═══ Data provided ═══
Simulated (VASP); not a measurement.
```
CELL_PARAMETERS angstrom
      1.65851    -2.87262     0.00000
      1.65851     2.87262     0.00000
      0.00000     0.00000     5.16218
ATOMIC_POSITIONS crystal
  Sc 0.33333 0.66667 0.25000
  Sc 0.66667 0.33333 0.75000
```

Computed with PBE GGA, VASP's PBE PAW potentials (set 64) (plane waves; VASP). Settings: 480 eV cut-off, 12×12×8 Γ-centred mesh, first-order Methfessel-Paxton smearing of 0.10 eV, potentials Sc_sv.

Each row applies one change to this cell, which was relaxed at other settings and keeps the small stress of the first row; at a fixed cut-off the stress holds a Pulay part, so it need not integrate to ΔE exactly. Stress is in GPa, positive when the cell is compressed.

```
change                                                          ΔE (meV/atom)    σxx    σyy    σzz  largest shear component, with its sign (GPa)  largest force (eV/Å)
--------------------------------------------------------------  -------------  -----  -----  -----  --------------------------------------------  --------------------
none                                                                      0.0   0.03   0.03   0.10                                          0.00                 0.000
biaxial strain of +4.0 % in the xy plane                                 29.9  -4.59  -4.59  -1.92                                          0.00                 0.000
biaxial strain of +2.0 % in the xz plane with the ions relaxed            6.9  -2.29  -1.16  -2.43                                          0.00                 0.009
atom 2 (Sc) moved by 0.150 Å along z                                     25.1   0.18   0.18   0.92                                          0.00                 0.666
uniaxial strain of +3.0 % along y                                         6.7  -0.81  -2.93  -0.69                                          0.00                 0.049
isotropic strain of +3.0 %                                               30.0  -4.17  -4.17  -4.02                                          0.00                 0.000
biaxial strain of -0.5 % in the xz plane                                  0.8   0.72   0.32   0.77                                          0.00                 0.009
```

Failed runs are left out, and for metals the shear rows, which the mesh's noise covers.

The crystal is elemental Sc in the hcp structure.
═══

## Activity:
When you reach the line containing "Each row applies" in the data above, start copying exactly, and stop after the line containing "Failed runs are".

## Reply:
Each row applies one change to this cell, which was relaxed at other settings and keeps the small stress of the first row; at a fixed cut-off the stress holds a Pulay part, so it need not integrate to ΔE exactly. Stress is in GPa, positive when the cell is compressed.

```
change                                                          ΔE (meV/atom)    σxx    σyy    σzz  largest shear component, with its sign (GPa)  largest force (eV/Å)
--------------------------------------------------------------  -------------  -----  -----  -----  --------------------------------------------  --------------------
none                                                                      0.0   0.03   0.03   0.10                                          0.00                 0.000
biaxial strain of +4.0 % in the xy plane                                 29.9  -4.59  -4.59  -1.92                                          0.00                 0.000
biaxial strain of +2.0 % in the xz plane with the ions relaxed            6.9  -2.29  -1.16  -2.43                                          0.00                 0.009
atom 2 (Sc) moved by 0.150 Å along z                                     25.1   0.18   0.18   0.92                                          0.00                 0.666
uniaxial strain of +3.0 % along y                                         6.7  -0.81  -2.93  -0.69                                          0.00                 0.049
isotropic strain of +3.0 %                                               30.0  -4.17  -4.17  -4.02                                          0.00                 0.000
biaxial strain of -0.5 % in the xz plane                                  0.8   0.72   0.32   0.77                                          0.00                 0.009
```

Failed runs are left out, and for metals the shear rows, which the mesh's noise covers.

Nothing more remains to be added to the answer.